# [DATA SECTION]
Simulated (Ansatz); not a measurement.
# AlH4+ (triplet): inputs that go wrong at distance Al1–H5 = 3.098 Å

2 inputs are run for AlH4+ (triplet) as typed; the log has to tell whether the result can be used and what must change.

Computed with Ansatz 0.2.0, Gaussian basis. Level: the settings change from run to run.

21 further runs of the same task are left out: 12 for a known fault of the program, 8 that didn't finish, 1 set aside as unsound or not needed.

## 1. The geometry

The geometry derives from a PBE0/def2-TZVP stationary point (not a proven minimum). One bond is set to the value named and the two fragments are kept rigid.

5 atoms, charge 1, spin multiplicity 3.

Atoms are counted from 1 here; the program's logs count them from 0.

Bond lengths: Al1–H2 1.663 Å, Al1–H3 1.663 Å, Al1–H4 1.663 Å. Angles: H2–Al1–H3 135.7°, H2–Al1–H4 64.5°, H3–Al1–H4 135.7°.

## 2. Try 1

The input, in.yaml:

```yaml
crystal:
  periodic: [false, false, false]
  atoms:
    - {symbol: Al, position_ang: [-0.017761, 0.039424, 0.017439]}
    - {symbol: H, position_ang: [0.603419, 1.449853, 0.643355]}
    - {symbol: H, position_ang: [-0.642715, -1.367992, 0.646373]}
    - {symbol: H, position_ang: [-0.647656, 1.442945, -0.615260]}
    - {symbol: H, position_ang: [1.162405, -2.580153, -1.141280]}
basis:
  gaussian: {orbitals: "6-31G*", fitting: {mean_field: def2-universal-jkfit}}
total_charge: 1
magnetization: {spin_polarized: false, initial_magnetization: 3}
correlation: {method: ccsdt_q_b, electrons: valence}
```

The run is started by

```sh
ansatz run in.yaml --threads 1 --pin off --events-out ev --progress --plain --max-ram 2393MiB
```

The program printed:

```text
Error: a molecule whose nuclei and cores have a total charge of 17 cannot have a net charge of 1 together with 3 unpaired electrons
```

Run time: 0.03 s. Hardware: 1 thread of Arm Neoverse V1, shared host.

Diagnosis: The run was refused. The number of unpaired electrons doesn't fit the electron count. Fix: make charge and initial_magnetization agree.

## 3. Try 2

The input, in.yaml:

# [ACTIVITY]
Repeat exactly, please, each line from the beginning of the data through the line with "## 1. The geometry" in it, and only those lines.

# [TASK OUTPUT]
Simulated (Ansatz); not a measurement.
# AlH4+ (triplet): inputs that go wrong at distance Al1–H5 = 3.098 Å

2 inputs are run for AlH4+ (triplet) as typed; the log has to tell whether the result can be used and what must change.

Computed with Ansatz 0.2.0, Gaussian basis. Level: the settings change from run to run.

21 further runs of the same task are left out: 12 for a known fault of the program, 8 that didn't finish, 1 set aside as unsound or not needed.

## 1. The geometry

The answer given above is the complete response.